## WORK INSTRUCTION
Give back an exact copy of the lines below, from the first through the line with "The numbers are"; please stop there.

## GIVEN ENTRIES
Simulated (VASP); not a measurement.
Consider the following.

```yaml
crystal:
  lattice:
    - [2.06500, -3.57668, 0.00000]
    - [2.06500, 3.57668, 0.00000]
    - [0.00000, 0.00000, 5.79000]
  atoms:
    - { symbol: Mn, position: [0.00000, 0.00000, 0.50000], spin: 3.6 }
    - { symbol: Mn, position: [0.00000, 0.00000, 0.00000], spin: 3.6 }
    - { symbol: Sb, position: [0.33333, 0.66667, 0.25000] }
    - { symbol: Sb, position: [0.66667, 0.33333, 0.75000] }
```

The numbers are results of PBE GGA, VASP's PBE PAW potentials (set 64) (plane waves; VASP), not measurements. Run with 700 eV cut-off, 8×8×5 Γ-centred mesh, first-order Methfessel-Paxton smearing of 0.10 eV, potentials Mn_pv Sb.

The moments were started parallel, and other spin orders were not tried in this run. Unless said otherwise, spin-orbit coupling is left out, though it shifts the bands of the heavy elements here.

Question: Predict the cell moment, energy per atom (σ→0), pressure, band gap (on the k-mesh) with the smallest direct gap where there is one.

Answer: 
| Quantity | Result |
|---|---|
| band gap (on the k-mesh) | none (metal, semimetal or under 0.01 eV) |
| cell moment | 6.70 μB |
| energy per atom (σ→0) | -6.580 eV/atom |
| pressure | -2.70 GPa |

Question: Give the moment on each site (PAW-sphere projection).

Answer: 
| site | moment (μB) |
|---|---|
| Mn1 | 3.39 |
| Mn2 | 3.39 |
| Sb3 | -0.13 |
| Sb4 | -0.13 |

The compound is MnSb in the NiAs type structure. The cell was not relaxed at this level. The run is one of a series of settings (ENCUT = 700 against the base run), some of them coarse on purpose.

## REPLY
Simulated (VASP); not a measurement.
Consider the following.

```yaml
crystal:
  lattice:
    - [2.06500, -3.57668, 0.00000]
    - [2.06500, 3.57668, 0.00000]
    - [0.00000, 0.00000, 5.79000]
  atoms:
    - { symbol: Mn, position: [0.00000, 0.00000, 0.50000], spin: 3.6 }
    - { symbol: Mn, position: [0.00000, 0.00000, 0.00000], spin: 3.6 }
    - { symbol: Sb, position: [0.33333, 0.66667, 0.25000] }
    - { symbol: Sb, position: [0.66667, 0.33333, 0.75000] }
```

The numbers are results of PBE GGA, VASP's PBE PAW potentials (set 64) (plane waves; VASP), not measurements. Run with 700 eV cut-off, 8×8×5 Γ-centred mesh, first-order Methfessel-Paxton smearing of 0.10 eV, potentials Mn_pv Sb.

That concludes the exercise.